## REQUIRED ACTION
Restate all entries exactly.

## RECORDS SUPPLIED
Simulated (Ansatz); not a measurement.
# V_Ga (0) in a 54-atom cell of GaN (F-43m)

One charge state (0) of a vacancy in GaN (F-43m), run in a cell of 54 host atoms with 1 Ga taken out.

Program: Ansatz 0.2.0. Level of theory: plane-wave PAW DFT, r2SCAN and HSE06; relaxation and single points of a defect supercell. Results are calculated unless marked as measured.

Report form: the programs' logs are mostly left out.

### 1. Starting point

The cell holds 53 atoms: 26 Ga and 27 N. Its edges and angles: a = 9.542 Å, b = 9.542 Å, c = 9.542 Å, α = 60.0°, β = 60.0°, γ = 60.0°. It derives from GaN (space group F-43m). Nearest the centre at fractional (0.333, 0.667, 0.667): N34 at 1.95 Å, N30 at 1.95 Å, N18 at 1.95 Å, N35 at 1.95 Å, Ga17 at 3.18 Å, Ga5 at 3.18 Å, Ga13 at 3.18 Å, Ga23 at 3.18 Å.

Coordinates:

## EXERCISE RESULT
Simulated (Ansatz); not a measurement.
# V_Ga (0) in a 54-atom cell of GaN (F-43m)

One charge state (0) of a vacancy in GaN (F-43m), run in a cell of 54 host atoms with 1 Ga taken out.

Program: Ansatz 0.2.0. Level of theory: plane-wave PAW DFT, r2SCAN and HSE06; relaxation and single points of a defect supercell. Results are calculated unless marked as measured.

Report form: the programs' logs are mostly left out.

### 1. Starting point

The cell holds 53 atoms: 26 Ga and 27 N. Its edges and angles: a = 9.542 Å, b = 9.542 Å, c = 9.542 Å, α = 60.0°, β = 60.0°, γ = 60.0°. It derives from GaN (space group F-43m). Nearest the centre at fractional (0.333, 0.667, 0.667): N34 at 1.95 Å, N30 at 1.95 Å, N18 at 1.95 Å, N35 at 1.95 Å, Ga17 at 3.18 Å, Ga5 at 3.18 Å, Ga13 at 3.18 Å, Ga23 at 3.18 Å.

Coordinates:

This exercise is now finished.